Entries provided START

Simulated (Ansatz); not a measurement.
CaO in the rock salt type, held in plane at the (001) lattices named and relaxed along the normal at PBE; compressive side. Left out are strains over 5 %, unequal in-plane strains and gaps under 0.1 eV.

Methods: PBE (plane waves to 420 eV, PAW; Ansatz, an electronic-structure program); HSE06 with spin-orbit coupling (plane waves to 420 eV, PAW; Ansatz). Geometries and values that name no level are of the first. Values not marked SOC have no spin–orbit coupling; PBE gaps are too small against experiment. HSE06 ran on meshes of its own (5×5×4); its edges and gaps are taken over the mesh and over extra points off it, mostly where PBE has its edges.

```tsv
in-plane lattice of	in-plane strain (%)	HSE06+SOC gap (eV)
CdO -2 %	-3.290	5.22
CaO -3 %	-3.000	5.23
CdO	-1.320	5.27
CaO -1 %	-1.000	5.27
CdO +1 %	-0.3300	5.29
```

Entries provided END

Copy the entries exactly as they appear.

▶ _Exercise result_:
Simulated (Ansatz); not a measurement.
CaO in the rock salt type, held in plane at the (001) lattices named and relaxed along the normal at PBE; compressive side. Left out are strains over 5 %, unequal in-plane strains and gaps under 0.1 eV.

Methods: PBE (plane waves to 420 eV, PAW; Ansatz, an electronic-structure program); HSE06 with spin-orbit coupling (plane waves to 420 eV, PAW; Ansatz). Geometries and values that name no level are of the first. Values not marked SOC have no spin–orbit coupling; PBE gaps are too small against experiment. HSE06 ran on meshes of its own (5×5×4); its edges and gaps are taken over the mesh and over extra points off it, mostly where PBE has its edges.

```tsv
in-plane lattice of	in-plane strain (%)	HSE06+SOC gap (eV)
CdO -2 %	-3.290	5.22
CaO -3 %	-3.000	5.23
CdO	-1.320	5.27
CaO -1 %	-1.000	5.27
CdO +1 %	-0.3300	5.29
```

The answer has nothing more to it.